▶ [Work request]
Every record needs to be restated word for word.

▶ [Record extracts]
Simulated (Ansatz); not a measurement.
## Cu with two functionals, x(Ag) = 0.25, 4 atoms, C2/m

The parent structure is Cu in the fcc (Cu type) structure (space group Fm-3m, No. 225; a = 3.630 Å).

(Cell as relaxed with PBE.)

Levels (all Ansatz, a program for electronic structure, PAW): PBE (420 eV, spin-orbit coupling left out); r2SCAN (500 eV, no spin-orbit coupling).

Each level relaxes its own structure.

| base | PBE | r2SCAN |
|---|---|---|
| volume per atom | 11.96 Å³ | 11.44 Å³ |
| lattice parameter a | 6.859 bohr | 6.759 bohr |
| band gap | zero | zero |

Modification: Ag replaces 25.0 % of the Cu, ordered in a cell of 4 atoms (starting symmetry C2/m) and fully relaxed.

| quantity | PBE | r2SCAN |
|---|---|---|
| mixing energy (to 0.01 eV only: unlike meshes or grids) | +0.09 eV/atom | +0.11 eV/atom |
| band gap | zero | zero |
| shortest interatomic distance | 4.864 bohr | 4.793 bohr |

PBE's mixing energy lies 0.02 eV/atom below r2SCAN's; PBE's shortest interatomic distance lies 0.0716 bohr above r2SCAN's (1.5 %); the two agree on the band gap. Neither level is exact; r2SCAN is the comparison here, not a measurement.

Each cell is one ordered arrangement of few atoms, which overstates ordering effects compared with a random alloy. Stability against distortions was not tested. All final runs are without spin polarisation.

▶ [Written response]
Simulated (Ansatz); not a measurement.
## Cu with two functionals, x(Ag) = 0.25, 4 atoms, C2/m

The parent structure is Cu in the fcc (Cu type) structure (space group Fm-3m, No. 225; a = 3.630 Å).

(Cell as relaxed with PBE.)

Levels (all Ansatz, a program for electronic structure, PAW): PBE (420 eV, spin-orbit coupling left out); r2SCAN (500 eV, no spin-orbit coupling).

Each level relaxes its own structure.

| base | PBE | r2SCAN |
|---|---|---|
| volume per atom | 11.96 Å³ | 11.44 Å³ |
| lattice parameter a | 6.859 bohr | 6.759 bohr |
| band gap | zero | zero |

Modification: Ag replaces 25.0 % of the Cu, ordered in a cell of 4 atoms (starting symmetry C2/m) and fully relaxed.

| quantity | PBE | r2SCAN |
|---|---|---|
| mixing energy (to 0.01 eV only: unlike meshes or grids) | +0.09 eV/atom | +0.11 eV/atom |
| band gap | zero | zero |
| shortest interatomic distance | 4.864 bohr | 4.793 bohr |

PBE's mixing energy lies 0.02 eV/atom below r2SCAN's; PBE's shortest interatomic distance lies 0.0716 bohr above r2SCAN's (1.5 %); the two agree on the band gap. Neither level is exact; r2SCAN is the comparison here, not a measurement.

Each cell is one ordered arrangement of few atoms, which overstates ordering effects compared with a random alloy. Stability against distortions was not tested. All final runs are without spin polarisation.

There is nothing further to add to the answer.